▸ **ASSIGNMENT**
The answer must be an exact reproduction of the lines from the start of the records below through the line containing "(2) zero (bands", and nothing more.

▸ **AVAILABLE DATA**
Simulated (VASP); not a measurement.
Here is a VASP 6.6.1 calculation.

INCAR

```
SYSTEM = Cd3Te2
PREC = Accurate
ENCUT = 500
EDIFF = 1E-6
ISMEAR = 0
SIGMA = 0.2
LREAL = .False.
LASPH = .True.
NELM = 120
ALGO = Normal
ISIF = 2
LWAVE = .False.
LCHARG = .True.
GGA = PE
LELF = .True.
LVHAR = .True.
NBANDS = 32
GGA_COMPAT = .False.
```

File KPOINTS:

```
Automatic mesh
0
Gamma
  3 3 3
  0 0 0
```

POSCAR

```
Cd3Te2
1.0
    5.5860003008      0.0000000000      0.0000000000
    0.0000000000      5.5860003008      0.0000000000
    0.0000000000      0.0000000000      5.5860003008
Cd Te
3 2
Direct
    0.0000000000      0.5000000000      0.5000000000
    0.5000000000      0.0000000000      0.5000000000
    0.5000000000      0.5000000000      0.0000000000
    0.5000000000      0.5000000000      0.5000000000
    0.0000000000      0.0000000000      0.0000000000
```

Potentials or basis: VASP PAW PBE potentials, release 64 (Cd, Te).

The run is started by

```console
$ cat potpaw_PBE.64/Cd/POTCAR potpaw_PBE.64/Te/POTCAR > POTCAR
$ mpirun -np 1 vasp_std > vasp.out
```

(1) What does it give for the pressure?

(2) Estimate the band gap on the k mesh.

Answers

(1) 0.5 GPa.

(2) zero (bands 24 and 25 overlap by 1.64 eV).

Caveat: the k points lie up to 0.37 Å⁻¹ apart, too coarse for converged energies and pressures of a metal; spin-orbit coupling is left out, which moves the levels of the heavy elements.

▸ **EXERCISE OUTPUT**
Simulated (VASP); not a measurement.
Here is a VASP 6.6.1 calculation.

INCAR

```
SYSTEM = Cd3Te2
PREC = Accurate
ENCUT = 500
EDIFF = 1E-6
ISMEAR = 0
SIGMA = 0.2
LREAL = .False.
LASPH = .True.
NELM = 120
ALGO = Normal
ISIF = 2
LWAVE = .False.
LCHARG = .True.
GGA = PE
LELF = .True.
LVHAR = .True.
NBANDS = 32
GGA_COMPAT = .False.
```

File KPOINTS:

```
Automatic mesh
0
Gamma
  3 3 3
  0 0 0
```

POSCAR

```
Cd3Te2
1.0
    5.5860003008      0.0000000000      0.0000000000
    0.0000000000      5.5860003008      0.0000000000
    0.0000000000      0.0000000000      5.5860003008
Cd Te
3 2
Direct
    0.0000000000      0.5000000000      0.5000000000
    0.5000000000      0.0000000000      0.5000000000
    0.5000000000      0.5000000000      0.0000000000
    0.5000000000      0.5000000000      0.5000000000
    0.0000000000      0.0000000000      0.0000000000
```

Potentials or basis: VASP PAW PBE potentials, release 64 (Cd, Te).

The run is started by

```console
$ cat potpaw_PBE.64/Cd/POTCAR potpaw_PBE.64/Te/POTCAR > POTCAR
$ mpirun -np 1 vasp_std > vasp.out
```

(1) What does it give for the pressure?

(2) Estimate the band gap on the k mesh.

Answers

(1) 0.5 GPa.

(2) zero (bands 24 and 25 overlap by 1.64 eV).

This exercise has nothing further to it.